────────────────

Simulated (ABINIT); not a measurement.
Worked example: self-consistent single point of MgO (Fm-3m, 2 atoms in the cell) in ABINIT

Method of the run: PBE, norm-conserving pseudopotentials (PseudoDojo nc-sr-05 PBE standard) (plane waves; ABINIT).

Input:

────────────────

Work item ▸ A verbatim copy of the records above should be returned.

Response area ▸
Simulated (ABINIT); not a measurement.
Worked example: self-consistent single point of MgO (Fm-3m, 2 atoms in the cell) in ABINIT

Method of the run: PBE, norm-conserving pseudopotentials (PseudoDojo nc-sr-05 PBE standard) (plane waves; ABINIT).

Input:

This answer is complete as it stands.